++++++

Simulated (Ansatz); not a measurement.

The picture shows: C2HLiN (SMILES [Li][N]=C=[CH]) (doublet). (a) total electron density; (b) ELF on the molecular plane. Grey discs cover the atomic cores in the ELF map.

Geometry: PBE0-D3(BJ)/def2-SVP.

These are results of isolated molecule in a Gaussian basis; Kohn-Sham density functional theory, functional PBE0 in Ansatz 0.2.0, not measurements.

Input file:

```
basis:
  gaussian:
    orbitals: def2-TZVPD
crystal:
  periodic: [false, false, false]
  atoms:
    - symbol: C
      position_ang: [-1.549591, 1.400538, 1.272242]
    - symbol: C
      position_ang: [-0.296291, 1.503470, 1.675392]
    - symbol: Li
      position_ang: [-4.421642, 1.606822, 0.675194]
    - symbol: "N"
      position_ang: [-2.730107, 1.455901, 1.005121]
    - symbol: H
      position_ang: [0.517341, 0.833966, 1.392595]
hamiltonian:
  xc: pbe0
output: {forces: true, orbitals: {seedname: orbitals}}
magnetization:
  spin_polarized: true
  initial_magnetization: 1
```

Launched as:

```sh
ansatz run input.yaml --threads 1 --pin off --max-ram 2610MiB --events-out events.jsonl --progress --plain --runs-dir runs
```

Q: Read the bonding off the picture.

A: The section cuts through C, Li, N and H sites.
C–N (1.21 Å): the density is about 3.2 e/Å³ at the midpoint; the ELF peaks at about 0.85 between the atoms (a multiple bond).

++++++

__Brief__: Copy out the material in its entirety. Keep it exact.

__Worked solution__:
Simulated (Ansatz); not a measurement.

The picture shows: C2HLiN (SMILES [Li][N]=C=[CH]) (doublet). (a) total electron density; (b) ELF on the molecular plane. Grey discs cover the atomic cores in the ELF map.

Geometry: PBE0-D3(BJ)/def2-SVP.

These are results of isolated molecule in a Gaussian basis; Kohn-Sham density functional theory, functional PBE0 in Ansatz 0.2.0, not measurements.

Input file:

```
basis:
  gaussian:
    orbitals: def2-TZVPD
crystal:
  periodic: [false, false, false]
  atoms:
    - symbol: C
      position_ang: [-1.549591, 1.400538, 1.272242]
    - symbol: C
      position_ang: [-0.296291, 1.503470, 1.675392]
    - symbol: Li
      position_ang: [-4.421642, 1.606822, 0.675194]
    - symbol: "N"
      position_ang: [-2.730107, 1.455901, 1.005121]
    - symbol: H
      position_ang: [0.517341, 0.833966, 1.392595]
hamiltonian:
  xc: pbe0
output: {forces: true, orbitals: {seedname: orbitals}}
magnetization:
  spin_polarized: true
  initial_magnetization: 1
```

Launched as:

```sh
ansatz run input.yaml --threads 1 --pin off --max-ram 2610MiB --events-out events.jsonl --progress --plain --runs-dir runs
```

Q: Read the bonding off the picture.

A: The section cuts through C, Li, N and H sites.
C–N (1.21 Å): the density is about 3.2 e/Å³ at the midpoint; the ELF peaks at about 0.85 between the atoms (a multiple bond).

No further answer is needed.